**ASSIGNMENT:** Write out, unaltered, each line from the top of the records below down to the line where "Method: PBE+U (U_eff" appears, that line included.

+++ DATA FOR REVIEW
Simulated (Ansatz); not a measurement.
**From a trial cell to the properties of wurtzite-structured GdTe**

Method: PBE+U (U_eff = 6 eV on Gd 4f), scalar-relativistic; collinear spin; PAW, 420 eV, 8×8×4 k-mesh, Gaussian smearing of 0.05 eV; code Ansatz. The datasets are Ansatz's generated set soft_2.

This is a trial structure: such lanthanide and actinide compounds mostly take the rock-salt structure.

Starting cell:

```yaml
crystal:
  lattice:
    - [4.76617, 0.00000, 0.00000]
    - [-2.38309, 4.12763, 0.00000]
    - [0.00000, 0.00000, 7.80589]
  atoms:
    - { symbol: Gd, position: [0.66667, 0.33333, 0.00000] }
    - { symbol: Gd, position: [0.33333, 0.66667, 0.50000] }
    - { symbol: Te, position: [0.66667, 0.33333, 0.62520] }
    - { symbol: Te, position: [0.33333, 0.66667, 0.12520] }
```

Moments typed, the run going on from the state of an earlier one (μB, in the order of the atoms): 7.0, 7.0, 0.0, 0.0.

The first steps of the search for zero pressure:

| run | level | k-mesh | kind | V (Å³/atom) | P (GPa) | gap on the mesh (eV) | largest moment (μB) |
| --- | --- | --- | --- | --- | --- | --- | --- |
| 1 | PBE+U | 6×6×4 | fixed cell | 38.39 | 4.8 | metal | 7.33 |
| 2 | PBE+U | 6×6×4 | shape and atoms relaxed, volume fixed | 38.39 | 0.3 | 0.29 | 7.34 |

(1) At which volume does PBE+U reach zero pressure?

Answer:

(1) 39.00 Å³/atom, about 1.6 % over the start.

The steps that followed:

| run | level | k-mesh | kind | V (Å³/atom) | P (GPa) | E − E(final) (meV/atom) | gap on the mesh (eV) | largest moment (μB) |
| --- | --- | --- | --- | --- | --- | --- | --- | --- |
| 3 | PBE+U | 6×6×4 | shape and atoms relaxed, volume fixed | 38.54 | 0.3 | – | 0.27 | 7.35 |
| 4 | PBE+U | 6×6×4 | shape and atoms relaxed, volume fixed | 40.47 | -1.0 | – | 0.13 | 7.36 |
++++++

**EXERCISE ANSWER:**
Simulated (Ansatz); not a measurement.
**From a trial cell to the properties of wurtzite-structured GdTe**

Method: PBE+U (U_eff = 6 eV on Gd 4f), scalar-relativistic; collinear spin; PAW, 420 eV, 8×8×4 k-mesh, Gaussian smearing of 0.05 eV; code Ansatz. The datasets are Ansatz's generated set soft_2.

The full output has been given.